- [Entries supplied]:
------------

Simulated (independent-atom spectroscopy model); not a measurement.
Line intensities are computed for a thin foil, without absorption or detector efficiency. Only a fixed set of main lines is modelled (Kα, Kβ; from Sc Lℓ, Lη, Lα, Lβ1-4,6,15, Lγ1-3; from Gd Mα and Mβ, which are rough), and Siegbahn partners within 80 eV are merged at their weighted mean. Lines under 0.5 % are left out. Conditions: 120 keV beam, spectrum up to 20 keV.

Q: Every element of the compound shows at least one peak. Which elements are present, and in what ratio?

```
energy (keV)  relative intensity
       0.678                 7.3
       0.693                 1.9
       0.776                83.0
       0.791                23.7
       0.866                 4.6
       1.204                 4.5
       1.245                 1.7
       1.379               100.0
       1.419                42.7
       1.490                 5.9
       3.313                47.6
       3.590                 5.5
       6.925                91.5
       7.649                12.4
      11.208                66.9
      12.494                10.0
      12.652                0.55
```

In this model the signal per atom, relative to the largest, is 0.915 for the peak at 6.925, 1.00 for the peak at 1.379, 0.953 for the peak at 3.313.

------------

- [Requirement]:
The records above must each be restated exactly as they stand.

- [Task output]:
Simulated (independent-atom spectroscopy model); not a measurement.
Line intensities are computed for a thin foil, without absorption or detector efficiency. Only a fixed set of main lines is modelled (Kα, Kβ; from Sc Lℓ, Lη, Lα, Lβ1-4,6,15, Lγ1-3; from Gd Mα and Mβ, which are rough), and Siegbahn partners within 80 eV are merged at their weighted mean. Lines under 0.5 % are left out. Conditions: 120 keV beam, spectrum up to 20 keV.

Q: Every element of the compound shows at least one peak. Which elements are present, and in what ratio?

```
energy (keV)  relative intensity
       0.678                 7.3
       0.693                 1.9
       0.776                83.0
       0.791                23.7
       0.866                 4.6
       1.204                 4.5
       1.245                 1.7
       1.379               100.0
       1.419                42.7
       1.490                 5.9
       3.313                47.6
       3.590                 5.5
       6.925                91.5
       7.649                12.4
      11.208                66.9
      12.494                10.0
      12.652                0.55
```

In this model the signal per atom, relative to the largest, is 0.915 for the peak at 6.925, 1.00 for the peak at 1.379, 0.953 for the peak at 3.313.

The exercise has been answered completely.